Take the data from its first line. Print each line exactly until the line containing "Third-order Birch–Murnaghan: P" has been printed too.

▶ _Listed entries_:
+++
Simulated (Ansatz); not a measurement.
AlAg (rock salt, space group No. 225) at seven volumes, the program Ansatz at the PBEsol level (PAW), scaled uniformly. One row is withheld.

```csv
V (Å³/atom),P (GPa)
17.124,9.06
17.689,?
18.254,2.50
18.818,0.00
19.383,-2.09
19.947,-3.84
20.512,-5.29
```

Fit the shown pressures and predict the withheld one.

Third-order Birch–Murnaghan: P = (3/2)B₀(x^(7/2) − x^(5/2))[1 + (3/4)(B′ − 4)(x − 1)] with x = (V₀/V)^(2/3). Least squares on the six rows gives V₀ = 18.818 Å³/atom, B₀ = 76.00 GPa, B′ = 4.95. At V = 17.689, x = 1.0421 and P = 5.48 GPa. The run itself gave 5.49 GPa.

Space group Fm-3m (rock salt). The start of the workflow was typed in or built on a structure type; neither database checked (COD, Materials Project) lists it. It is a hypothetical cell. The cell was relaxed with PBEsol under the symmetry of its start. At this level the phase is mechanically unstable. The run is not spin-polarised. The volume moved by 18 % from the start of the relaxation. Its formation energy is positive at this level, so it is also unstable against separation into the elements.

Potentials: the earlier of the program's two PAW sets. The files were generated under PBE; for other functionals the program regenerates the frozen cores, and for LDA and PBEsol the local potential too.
+++

▶ _Result_:
Simulated (Ansatz); not a measurement.
AlAg (rock salt, space group No. 225) at seven volumes, the program Ansatz at the PBEsol level (PAW), scaled uniformly. One row is withheld.

```csv
V (Å³/atom),P (GPa)
17.124,9.06
17.689,?
18.254,2.50
18.818,0.00
19.383,-2.09
19.947,-3.84
20.512,-5.29
```

Fit the shown pressures and predict the withheld one.

Third-order Birch–Murnaghan: P = (3/2)B₀(x^(7/2) − x^(5/2))[1 + (3/4)(B′ − 4)(x − 1)] with x = (V₀/V)^(2/3). Least squares on the six rows gives V₀ = 18.818 Å³/atom, B₀ = 76.00 GPa, B′ = 4.95. At V = 17.689, x = 1.0421 and P = 5.48 GPa. The run itself gave 5.49 GPa.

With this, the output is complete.